---------- Exercise data

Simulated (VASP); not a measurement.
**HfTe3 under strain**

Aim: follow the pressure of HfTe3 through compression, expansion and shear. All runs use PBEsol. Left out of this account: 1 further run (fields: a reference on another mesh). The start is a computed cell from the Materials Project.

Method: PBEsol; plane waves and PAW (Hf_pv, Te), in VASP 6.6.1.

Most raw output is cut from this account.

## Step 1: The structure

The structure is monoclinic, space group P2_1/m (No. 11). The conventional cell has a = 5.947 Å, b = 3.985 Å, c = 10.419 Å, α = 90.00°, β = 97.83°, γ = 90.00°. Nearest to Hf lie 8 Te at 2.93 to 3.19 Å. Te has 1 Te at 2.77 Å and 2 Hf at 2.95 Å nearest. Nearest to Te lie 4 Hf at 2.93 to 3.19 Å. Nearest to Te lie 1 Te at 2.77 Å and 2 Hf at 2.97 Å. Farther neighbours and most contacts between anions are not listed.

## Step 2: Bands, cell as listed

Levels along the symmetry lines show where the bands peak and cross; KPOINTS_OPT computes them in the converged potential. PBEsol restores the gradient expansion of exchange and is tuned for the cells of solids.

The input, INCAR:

--------------------

Work instruction: Lines wanted from the listing above: the line with "Most raw output is cut from this account." up to and including the line with "Levels along the". Please write them out exactly, adding nothing else.

Expected answer:
Most raw output is cut from this account.

## Step 1: The structure

The structure is monoclinic, space group P2_1/m (No. 11). The conventional cell has a = 5.947 Å, b = 3.985 Å, c = 10.419 Å, α = 90.00°, β = 97.83°, γ = 90.00°. Nearest to Hf lie 8 Te at 2.93 to 3.19 Å. Te has 1 Te at 2.77 Å and 2 Hf at 2.95 Å nearest. Nearest to Te lie 4 Hf at 2.93 to 3.19 Å. Nearest to Te lie 1 Te at 2.77 Å and 2 Hf at 2.97 Å. Farther neighbours and most contacts between anions are not listed.

## Step 2: Bands, cell as listed

Levels along the symmetry lines show where the bands peak and cross; KPOINTS_OPT computes them in the converged potential. PBEsol restores the gradient expansion of exchange and is tuned for the cells of solids.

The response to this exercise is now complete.